# REQUIREMENT
Below are records; output all of them exactly.

# EXCERPTED RECORDS
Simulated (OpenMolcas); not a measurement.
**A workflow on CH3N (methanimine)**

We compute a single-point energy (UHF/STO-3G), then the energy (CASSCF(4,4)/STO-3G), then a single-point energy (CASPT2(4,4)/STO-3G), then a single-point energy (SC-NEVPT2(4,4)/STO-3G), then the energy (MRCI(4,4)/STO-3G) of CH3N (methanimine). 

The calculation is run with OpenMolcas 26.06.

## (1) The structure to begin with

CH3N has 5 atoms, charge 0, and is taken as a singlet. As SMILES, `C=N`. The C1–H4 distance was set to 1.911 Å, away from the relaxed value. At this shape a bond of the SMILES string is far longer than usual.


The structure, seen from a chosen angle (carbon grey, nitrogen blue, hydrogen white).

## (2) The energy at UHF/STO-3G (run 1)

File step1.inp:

# TASK SOLUTION
Simulated (OpenMolcas); not a measurement.
**A workflow on CH3N (methanimine)**

We compute a single-point energy (UHF/STO-3G), then the energy (CASSCF(4,4)/STO-3G), then a single-point energy (CASPT2(4,4)/STO-3G), then a single-point energy (SC-NEVPT2(4,4)/STO-3G), then the energy (MRCI(4,4)/STO-3G) of CH3N (methanimine). 

The calculation is run with OpenMolcas 26.06.

## (1) The structure to begin with

CH3N has 5 atoms, charge 0, and is taken as a singlet. As SMILES, `C=N`. The C1–H4 distance was set to 1.911 Å, away from the relaxed value. At this shape a bond of the SMILES string is far longer than usual.


The structure, seen from a chosen angle (carbon grey, nitrogen blue, hydrogen white).

## (2) The energy at UHF/STO-3G (run 1)

File step1.inp:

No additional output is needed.